Assignment:
Repeat the entries word for word. Leave nothing out.

*** Block opens ***

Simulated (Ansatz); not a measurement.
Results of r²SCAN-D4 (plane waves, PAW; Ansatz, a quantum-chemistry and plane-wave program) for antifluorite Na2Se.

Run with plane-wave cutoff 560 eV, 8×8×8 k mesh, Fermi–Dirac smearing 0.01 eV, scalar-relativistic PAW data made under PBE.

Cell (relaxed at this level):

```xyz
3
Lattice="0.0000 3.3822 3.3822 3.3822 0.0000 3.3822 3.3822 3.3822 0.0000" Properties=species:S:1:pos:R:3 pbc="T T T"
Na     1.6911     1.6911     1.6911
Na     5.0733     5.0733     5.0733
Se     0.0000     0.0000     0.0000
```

*** Block closes ***

Your solution:
Simulated (Ansatz); not a measurement.
Results of r²SCAN-D4 (plane waves, PAW; Ansatz, a quantum-chemistry and plane-wave program) for antifluorite Na2Se.

Run with plane-wave cutoff 560 eV, 8×8×8 k mesh, Fermi–Dirac smearing 0.01 eV, scalar-relativistic PAW data made under PBE.

Cell (relaxed at this level):

```xyz
3
Lattice="0.0000 3.3822 3.3822 3.3822 0.0000 3.3822 3.3822 3.3822 0.0000" Properties=species:S:1:pos:R:3 pbc="T T T"
Na     1.6911     1.6911     1.6911
Na     5.0733     5.0733     5.0733
Se     0.0000     0.0000     0.0000
```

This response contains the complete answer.